--- Excerpted data Enclosed Below ---

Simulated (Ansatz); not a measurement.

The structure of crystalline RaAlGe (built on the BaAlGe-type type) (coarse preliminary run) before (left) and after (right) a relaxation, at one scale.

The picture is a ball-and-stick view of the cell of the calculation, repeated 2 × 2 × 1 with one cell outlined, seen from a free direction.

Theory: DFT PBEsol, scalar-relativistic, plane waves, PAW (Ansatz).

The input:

--- End of Enclosed Excerpted data ---

**Required action:** Once more, write out the records exactly as they are.

**Written answer:**
Simulated (Ansatz); not a measurement.

The structure of crystalline RaAlGe (built on the BaAlGe-type type) (coarse preliminary run) before (left) and after (right) a relaxation, at one scale.

The picture is a ball-and-stick view of the cell of the calculation, repeated 2 × 2 × 1 with one cell outlined, seen from a free direction.

Theory: DFT PBEsol, scalar-relativistic, plane waves, PAW (Ansatz).

The input:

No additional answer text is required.